→ WORK ITEM
Starting with the first line and ending with the last, copy the entries word for word.

→ ENTRIES SUPPLIED
★ ★ ★ ★ ★ ★ ★

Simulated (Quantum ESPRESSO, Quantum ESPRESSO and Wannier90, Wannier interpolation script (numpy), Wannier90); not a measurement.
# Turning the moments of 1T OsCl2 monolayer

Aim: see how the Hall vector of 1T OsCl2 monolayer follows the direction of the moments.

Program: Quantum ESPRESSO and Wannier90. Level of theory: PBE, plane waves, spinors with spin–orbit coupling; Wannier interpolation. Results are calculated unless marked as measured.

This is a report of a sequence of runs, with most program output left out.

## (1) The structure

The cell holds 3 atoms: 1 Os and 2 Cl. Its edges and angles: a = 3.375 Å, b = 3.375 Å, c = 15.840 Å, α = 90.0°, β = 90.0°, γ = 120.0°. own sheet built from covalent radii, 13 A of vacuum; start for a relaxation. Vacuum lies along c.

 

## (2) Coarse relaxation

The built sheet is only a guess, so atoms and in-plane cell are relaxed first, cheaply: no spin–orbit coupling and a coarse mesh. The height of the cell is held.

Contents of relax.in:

★ ★ ★ ★ ★ ★ ★

→ EXERCISE RESPONSE
Simulated (Quantum ESPRESSO, Quantum ESPRESSO and Wannier90, Wannier interpolation script (numpy), Wannier90); not a measurement.
# Turning the moments of 1T OsCl2 monolayer

Aim: see how the Hall vector of 1T OsCl2 monolayer follows the direction of the moments.

Program: Quantum ESPRESSO and Wannier90. Level of theory: PBE, plane waves, spinors with spin–orbit coupling; Wannier interpolation. Results are calculated unless marked as measured.

This is a report of a sequence of runs, with most program output left out.

## (1) The structure

The cell holds 3 atoms: 1 Os and 2 Cl. Its edges and angles: a = 3.375 Å, b = 3.375 Å, c = 15.840 Å, α = 90.0°, β = 90.0°, γ = 120.0°. own sheet built from covalent radii, 13 A of vacuum; start for a relaxation. Vacuum lies along c.

 

## (2) Coarse relaxation

The built sheet is only a guess, so atoms and in-plane cell are relaxed first, cheaply: no spin–orbit coupling and a coarse mesh. The height of the cell is held.

Contents of relax.in:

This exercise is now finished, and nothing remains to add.